EXERCISE DATA:
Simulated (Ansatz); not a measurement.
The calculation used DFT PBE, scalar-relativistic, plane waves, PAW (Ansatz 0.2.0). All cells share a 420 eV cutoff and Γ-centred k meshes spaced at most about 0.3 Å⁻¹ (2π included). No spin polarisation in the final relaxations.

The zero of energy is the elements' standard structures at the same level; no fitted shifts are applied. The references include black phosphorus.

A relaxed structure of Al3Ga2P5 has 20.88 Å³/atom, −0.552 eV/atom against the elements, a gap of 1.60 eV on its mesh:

REQUIRED ACTION:
With the line containing "The zero of" as the last one, please set down exactly the lines of the records above from their very first line, and nothing more.

EXERCISE SOLUTION:
Simulated (Ansatz); not a measurement.
The calculation used DFT PBE, scalar-relativistic, plane waves, PAW (Ansatz 0.2.0). All cells share a 420 eV cutoff and Γ-centred k meshes spaced at most about 0.3 Å⁻¹ (2π included). No spin polarisation in the final relaxations.

The zero of energy is the elements' standard structures at the same level; no fitted shifts are applied. The references include black phosphorus.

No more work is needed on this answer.